Print out the entries exactly, and include each one.

....

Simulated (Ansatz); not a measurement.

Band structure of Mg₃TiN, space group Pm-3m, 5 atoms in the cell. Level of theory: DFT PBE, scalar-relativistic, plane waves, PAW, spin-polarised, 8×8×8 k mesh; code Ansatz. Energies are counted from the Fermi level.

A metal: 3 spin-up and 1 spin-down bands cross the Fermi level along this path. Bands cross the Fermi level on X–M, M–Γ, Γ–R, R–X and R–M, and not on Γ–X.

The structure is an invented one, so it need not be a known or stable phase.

....

RESULT —
Simulated (Ansatz); not a measurement.

Band structure of Mg₃TiN, space group Pm-3m, 5 atoms in the cell. Level of theory: DFT PBE, scalar-relativistic, plane waves, PAW, spin-polarised, 8×8×8 k mesh; code Ansatz. Energies are counted from the Fermi level.

A metal: 3 spin-up and 1 spin-down bands cross the Fermi level along this path. Bands cross the Fermi level on X–M, M–Γ, Γ–R, R–X and R–M, and not on Γ–X.

The structure is an invented one, so it need not be a known or stable phase.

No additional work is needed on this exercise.